* **WORK TASK**: Beginning with the line that holds "Most raw output is cut from this account." in the data below, give again every line through the one that holds "### Step 1. The structure", exactly as written.

────────────────
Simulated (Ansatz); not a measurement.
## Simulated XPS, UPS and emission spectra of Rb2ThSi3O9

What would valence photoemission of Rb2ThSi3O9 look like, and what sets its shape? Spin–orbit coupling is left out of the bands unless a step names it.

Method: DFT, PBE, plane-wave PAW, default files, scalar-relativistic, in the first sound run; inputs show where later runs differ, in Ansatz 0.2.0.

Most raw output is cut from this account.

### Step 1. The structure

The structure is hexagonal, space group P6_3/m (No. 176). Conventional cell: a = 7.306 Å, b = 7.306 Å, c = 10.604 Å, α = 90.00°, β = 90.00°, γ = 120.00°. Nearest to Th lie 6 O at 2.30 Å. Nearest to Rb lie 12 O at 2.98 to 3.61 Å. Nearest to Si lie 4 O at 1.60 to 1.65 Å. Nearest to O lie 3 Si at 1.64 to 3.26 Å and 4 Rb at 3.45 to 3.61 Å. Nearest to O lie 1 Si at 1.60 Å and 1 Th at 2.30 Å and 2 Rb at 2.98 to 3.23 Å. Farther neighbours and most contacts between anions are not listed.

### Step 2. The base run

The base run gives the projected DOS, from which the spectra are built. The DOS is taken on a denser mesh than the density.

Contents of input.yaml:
────────────────

* **RESPONSE**:
Most raw output is cut from this account.

### Step 1. The structure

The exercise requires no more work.